»»
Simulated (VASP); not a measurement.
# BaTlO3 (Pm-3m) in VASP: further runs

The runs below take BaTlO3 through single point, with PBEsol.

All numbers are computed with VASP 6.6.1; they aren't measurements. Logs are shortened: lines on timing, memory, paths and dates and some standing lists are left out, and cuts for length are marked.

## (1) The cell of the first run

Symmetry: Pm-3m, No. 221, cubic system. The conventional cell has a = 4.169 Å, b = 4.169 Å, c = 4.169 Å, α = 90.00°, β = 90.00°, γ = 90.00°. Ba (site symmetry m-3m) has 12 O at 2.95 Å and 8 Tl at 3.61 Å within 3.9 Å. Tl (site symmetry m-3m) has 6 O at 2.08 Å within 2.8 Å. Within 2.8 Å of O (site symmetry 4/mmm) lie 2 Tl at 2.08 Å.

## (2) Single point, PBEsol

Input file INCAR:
««

__ASSIGNED TASK__: Reproduce all of the data exactly as given.

__TASK OUTPUT__:
Simulated (VASP); not a measurement.
# BaTlO3 (Pm-3m) in VASP: further runs

The runs below take BaTlO3 through single point, with PBEsol.

All numbers are computed with VASP 6.6.1; they aren't measurements. Logs are shortened: lines on timing, memory, paths and dates and some standing lists are left out, and cuts for length are marked.

## (1) The cell of the first run

Symmetry: Pm-3m, No. 221, cubic system. The conventional cell has a = 4.169 Å, b = 4.169 Å, c = 4.169 Å, α = 90.00°, β = 90.00°, γ = 90.00°. Ba (site symmetry m-3m) has 12 O at 2.95 Å and 8 Tl at 3.61 Å within 3.9 Å. Tl (site symmetry m-3m) has 6 O at 2.08 Å within 2.8 Å. Within 2.8 Å of O (site symmetry 4/mmm) lie 2 Tl at 2.08 Å.

## (2) Single point, PBEsol

Input file INCAR:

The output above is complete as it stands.